### Exercise
Set down, exactly as written, every line from the top of the records below to the line containing "the first run**", both ends included, and no others.

====== Given data

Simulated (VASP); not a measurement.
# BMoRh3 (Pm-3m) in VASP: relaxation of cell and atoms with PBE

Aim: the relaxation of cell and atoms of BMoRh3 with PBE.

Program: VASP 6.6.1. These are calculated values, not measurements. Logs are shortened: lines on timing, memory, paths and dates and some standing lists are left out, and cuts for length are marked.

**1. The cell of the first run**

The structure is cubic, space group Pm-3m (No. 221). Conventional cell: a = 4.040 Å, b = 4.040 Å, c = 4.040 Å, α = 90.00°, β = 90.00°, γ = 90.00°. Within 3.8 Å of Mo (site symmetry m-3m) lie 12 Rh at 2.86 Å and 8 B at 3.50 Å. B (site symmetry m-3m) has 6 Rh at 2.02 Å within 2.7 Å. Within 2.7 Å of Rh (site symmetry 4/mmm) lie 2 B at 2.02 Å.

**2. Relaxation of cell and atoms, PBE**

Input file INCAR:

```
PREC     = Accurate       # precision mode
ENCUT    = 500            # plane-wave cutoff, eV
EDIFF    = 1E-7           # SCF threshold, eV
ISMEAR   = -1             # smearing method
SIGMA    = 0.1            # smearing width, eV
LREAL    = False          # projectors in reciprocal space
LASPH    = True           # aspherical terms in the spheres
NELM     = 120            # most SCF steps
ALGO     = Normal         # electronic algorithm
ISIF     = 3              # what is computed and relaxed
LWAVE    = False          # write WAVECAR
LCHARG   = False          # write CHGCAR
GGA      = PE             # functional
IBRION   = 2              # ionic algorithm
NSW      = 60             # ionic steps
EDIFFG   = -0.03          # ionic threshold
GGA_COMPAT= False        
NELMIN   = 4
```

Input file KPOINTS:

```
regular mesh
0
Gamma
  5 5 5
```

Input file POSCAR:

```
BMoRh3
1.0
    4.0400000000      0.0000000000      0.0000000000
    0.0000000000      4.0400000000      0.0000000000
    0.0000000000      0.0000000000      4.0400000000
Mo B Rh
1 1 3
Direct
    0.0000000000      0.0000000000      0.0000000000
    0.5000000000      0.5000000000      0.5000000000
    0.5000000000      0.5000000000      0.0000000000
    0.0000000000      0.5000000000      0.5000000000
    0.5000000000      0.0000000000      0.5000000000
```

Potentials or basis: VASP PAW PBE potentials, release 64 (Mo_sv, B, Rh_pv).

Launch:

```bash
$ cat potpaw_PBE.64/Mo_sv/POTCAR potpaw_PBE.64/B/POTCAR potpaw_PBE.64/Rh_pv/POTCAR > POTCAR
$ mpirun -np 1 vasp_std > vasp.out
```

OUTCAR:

============

### Answer section
Simulated (VASP); not a measurement.
# BMoRh3 (Pm-3m) in VASP: relaxation of cell and atoms with PBE

Aim: the relaxation of cell and atoms of BMoRh3 with PBE.

Program: VASP 6.6.1. These are calculated values, not measurements. Logs are shortened: lines on timing, memory, paths and dates and some standing lists are left out, and cuts for length are marked.

**1. The cell of the first run**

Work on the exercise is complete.